Records shown:
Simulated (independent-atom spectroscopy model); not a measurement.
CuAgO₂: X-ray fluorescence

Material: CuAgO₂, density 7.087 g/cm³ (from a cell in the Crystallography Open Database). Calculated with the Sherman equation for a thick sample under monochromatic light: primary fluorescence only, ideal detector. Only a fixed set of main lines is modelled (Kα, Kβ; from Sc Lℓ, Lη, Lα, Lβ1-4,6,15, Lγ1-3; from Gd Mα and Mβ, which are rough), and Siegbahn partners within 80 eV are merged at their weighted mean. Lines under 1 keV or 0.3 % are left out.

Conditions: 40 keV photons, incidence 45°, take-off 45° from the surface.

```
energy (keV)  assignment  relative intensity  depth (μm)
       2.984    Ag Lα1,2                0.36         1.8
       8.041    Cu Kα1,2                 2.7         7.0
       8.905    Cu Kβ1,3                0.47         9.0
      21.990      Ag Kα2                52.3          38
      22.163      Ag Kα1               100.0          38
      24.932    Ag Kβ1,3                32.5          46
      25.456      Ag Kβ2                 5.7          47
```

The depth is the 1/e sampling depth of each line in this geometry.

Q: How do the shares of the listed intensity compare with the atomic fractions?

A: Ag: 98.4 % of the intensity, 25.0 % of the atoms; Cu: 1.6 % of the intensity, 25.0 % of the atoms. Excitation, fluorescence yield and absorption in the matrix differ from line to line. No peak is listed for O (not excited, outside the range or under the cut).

Assignment:
Each line from the start of the listing above through the line containing "Q: How do the" should be copied exactly, please, with no other lines added.

Exercise response:
Simulated (independent-atom spectroscopy model); not a measurement.
CuAgO₂: X-ray fluorescence

Material: CuAgO₂, density 7.087 g/cm³ (from a cell in the Crystallography Open Database). Calculated with the Sherman equation for a thick sample under monochromatic light: primary fluorescence only, ideal detector. Only a fixed set of main lines is modelled (Kα, Kβ; from Sc Lℓ, Lη, Lα, Lβ1-4,6,15, Lγ1-3; from Gd Mα and Mβ, which are rough), and Siegbahn partners within 80 eV are merged at their weighted mean. Lines under 1 keV or 0.3 % are left out.

Conditions: 40 keV photons, incidence 45°, take-off 45° from the surface.

```
energy (keV)  assignment  relative intensity  depth (μm)
       2.984    Ag Lα1,2                0.36         1.8
       8.041    Cu Kα1,2                 2.7         7.0
       8.905    Cu Kβ1,3                0.47         9.0
      21.990      Ag Kα2                52.3          38
      22.163      Ag Kα1               100.0          38
      24.932    Ag Kβ1,3                32.5          46
      25.456      Ag Kβ2                 5.7          47
```

The depth is the 1/e sampling depth of each line in this geometry.

Q: How do the shares of the listed intensity compare with the atomic fractions?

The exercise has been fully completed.